* **Assignment**
Without skipping anything, print all of the data exactly.

━━━━━━

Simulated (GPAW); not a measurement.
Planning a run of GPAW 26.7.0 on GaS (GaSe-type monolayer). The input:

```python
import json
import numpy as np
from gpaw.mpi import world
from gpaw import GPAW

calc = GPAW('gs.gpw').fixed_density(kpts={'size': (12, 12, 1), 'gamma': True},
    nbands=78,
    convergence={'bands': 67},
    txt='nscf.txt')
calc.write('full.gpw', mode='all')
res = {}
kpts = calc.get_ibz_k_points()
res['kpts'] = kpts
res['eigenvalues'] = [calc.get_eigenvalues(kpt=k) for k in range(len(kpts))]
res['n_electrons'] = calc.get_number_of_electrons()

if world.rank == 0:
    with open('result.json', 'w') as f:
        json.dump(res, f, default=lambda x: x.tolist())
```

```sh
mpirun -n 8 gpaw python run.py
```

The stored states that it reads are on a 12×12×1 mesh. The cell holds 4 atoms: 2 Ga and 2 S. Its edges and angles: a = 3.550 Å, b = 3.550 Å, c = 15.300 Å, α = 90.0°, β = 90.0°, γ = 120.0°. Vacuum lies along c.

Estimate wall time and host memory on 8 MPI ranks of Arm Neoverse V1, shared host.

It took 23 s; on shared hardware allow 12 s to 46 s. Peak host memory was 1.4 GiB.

━━━━━━

* **Your solution**
Simulated (GPAW); not a measurement.
Planning a run of GPAW 26.7.0 on GaS (GaSe-type monolayer). The input:

```python
import json
import numpy as np
from gpaw.mpi import world
from gpaw import GPAW

calc = GPAW('gs.gpw').fixed_density(kpts={'size': (12, 12, 1), 'gamma': True},
    nbands=78,
    convergence={'bands': 67},
    txt='nscf.txt')
calc.write('full.gpw', mode='all')
res = {}
kpts = calc.get_ibz_k_points()
res['kpts'] = kpts
res['eigenvalues'] = [calc.get_eigenvalues(kpt=k) for k in range(len(kpts))]
res['n_electrons'] = calc.get_number_of_electrons()

if world.rank == 0:
    with open('result.json', 'w') as f:
        json.dump(res, f, default=lambda x: x.tolist())
```

```sh
mpirun -n 8 gpaw python run.py
```

The stored states that it reads are on a 12×12×1 mesh. The cell holds 4 atoms: 2 Ga and 2 S. Its edges and angles: a = 3.550 Å, b = 3.550 Å, c = 15.300 Å, α = 90.0°, β = 90.0°, γ = 120.0°. Vacuum lies along c.

Estimate wall time and host memory on 8 MPI ranks of Arm Neoverse V1, shared host.

It took 23 s; on shared hardware allow 12 s to 46 s. Peak host memory was 1.4 GiB.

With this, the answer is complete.